WORK INSTRUCTION: Every line of the listing should be transcribed exactly, with nothing left out.

☆ ☆ ☆
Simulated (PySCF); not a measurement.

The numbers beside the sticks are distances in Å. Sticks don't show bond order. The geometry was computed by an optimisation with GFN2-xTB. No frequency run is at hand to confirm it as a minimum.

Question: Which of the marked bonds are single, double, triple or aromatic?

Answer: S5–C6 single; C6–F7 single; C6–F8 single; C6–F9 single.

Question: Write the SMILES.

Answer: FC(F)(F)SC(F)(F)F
☆ ☆ ☆

TASK RESULT:
Simulated (PySCF); not a measurement.

The numbers beside the sticks are distances in Å. Sticks don't show bond order. The geometry was computed by an optimisation with GFN2-xTB. No frequency run is at hand to confirm it as a minimum.

Question: Which of the marked bonds are single, double, triple or aromatic?

Answer: S5–C6 single; C6–F7 single; C6–F8 single; C6–F9 single.

Question: Write the SMILES.

Answer: FC(F)(F)SC(F)(F)F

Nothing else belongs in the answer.